▸ **BRIEF**: Set down the material exactly as given, please, from its first line through the line that includes "# Bi4Fe4O12, PBE".

▸ **DATA LISTING**:
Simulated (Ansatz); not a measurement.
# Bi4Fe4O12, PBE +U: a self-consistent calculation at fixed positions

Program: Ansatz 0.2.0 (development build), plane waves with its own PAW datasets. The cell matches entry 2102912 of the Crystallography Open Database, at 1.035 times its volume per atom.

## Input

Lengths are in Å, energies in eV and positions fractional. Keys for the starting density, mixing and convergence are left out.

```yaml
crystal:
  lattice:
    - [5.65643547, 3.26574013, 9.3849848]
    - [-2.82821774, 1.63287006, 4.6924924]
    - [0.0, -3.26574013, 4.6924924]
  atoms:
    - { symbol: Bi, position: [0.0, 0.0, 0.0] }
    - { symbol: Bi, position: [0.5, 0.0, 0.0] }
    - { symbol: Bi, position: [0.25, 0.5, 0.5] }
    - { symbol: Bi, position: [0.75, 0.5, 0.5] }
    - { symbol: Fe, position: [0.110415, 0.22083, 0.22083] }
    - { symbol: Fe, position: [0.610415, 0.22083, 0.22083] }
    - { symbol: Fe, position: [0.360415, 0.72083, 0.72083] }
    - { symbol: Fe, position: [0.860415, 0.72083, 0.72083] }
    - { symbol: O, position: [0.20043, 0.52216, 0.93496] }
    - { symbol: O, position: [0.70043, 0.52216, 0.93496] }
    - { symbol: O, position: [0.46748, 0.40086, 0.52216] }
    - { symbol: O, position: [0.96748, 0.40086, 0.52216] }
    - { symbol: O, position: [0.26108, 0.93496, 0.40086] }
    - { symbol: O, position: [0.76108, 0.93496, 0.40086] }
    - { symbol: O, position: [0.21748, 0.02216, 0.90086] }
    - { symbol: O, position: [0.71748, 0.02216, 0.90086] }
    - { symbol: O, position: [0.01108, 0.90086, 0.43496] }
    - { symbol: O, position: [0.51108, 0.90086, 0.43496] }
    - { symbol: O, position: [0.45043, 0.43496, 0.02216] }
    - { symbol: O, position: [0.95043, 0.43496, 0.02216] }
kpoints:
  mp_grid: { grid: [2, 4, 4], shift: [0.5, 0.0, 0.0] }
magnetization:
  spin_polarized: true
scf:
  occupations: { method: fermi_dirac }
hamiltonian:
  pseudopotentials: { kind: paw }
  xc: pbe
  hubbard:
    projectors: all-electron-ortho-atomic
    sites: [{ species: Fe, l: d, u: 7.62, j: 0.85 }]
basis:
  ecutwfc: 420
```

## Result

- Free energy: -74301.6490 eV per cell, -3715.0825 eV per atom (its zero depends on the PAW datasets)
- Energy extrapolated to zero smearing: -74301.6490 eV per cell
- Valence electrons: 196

▸ **WORKED SOLUTION**:
Simulated (Ansatz); not a measurement.
# Bi4Fe4O12, PBE +U: a self-consistent calculation at fixed positions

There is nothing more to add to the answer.